************
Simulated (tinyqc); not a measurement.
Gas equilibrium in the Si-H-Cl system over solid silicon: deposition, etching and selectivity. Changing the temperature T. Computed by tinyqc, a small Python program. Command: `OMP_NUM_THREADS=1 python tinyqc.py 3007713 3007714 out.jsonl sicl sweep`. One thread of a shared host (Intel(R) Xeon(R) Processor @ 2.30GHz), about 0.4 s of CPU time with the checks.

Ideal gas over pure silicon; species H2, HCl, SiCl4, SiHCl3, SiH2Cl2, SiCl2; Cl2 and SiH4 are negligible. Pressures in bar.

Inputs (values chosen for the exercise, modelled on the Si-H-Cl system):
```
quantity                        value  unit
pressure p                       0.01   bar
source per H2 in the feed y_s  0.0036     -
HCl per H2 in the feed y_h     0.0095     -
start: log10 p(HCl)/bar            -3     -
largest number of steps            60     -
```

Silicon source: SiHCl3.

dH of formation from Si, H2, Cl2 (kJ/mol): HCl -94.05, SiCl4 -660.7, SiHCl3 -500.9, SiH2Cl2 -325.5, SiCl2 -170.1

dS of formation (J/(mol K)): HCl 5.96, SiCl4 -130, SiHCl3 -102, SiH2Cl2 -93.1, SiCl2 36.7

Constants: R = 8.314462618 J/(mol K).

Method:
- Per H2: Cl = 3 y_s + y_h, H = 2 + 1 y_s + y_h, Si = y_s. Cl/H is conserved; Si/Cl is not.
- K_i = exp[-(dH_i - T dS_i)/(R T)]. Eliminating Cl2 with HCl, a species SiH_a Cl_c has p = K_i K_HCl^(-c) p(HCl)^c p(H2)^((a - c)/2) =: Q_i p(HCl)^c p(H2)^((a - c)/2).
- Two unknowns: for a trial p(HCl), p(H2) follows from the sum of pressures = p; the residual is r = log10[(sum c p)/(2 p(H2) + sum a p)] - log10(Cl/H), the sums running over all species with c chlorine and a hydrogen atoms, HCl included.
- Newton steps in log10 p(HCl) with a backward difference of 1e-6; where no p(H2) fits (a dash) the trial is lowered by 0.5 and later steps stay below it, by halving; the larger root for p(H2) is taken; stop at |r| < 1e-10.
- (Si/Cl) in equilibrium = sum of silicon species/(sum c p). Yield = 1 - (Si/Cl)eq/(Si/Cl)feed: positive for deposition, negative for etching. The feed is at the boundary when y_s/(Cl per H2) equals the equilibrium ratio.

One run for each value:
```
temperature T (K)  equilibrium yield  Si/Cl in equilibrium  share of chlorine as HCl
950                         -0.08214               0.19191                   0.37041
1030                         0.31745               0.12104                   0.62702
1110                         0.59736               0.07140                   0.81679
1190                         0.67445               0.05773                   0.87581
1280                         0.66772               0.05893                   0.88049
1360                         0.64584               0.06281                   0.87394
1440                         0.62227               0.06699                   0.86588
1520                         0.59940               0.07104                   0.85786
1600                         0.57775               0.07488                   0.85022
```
************

WORK ORDER
Every line from the line containing "Inputs (values chosen" through the line containing "Silicon source: SiHCl3." in the records above must be retyped exactly. Leave out the rest.

TASK RESULT
Inputs (values chosen for the exercise, modelled on the Si-H-Cl system):
```
quantity                        value  unit
pressure p                       0.01   bar
source per H2 in the feed y_s  0.0036     -
HCl per H2 in the feed y_h     0.0095     -
start: log10 p(HCl)/bar            -3     -
largest number of steps            60     -
```

Silicon source: SiHCl3.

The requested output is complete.